GIVEN INFORMATION:
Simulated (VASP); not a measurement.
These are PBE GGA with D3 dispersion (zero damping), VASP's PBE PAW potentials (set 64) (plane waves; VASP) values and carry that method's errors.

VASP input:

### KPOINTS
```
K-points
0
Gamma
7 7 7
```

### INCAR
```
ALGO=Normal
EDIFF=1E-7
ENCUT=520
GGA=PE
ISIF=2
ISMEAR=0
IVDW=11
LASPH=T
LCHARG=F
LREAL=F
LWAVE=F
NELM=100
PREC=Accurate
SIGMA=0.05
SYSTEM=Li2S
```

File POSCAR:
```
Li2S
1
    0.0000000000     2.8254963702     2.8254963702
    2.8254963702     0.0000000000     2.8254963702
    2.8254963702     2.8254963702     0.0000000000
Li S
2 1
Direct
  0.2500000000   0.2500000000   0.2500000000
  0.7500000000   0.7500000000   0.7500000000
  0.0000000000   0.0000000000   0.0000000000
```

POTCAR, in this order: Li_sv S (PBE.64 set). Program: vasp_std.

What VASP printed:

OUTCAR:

REQUIREMENT: Go through the material above line by line and copy it exactly.

RESPONSE AREA:
Simulated (VASP); not a measurement.
These are PBE GGA with D3 dispersion (zero damping), VASP's PBE PAW potentials (set 64) (plane waves; VASP) values and carry that method's errors.

VASP input:

### KPOINTS
```
K-points
0
Gamma
7 7 7
```

### INCAR
```
ALGO=Normal
EDIFF=1E-7
ENCUT=520
GGA=PE
ISIF=2
ISMEAR=0
IVDW=11
LASPH=T
LCHARG=F
LREAL=F
LWAVE=F
NELM=100
PREC=Accurate
SIGMA=0.05
SYSTEM=Li2S
```

File POSCAR:
```
Li2S
1
    0.0000000000     2.8254963702     2.8254963702
    2.8254963702     0.0000000000     2.8254963702
    2.8254963702     2.8254963702     0.0000000000
Li S
2 1
Direct
  0.2500000000   0.2500000000   0.2500000000
  0.7500000000   0.7500000000   0.7500000000
  0.0000000000   0.0000000000   0.0000000000
```

POTCAR, in this order: Li_sv S (PBE.64 set). Program: vasp_std.

What VASP printed:

OUTCAR:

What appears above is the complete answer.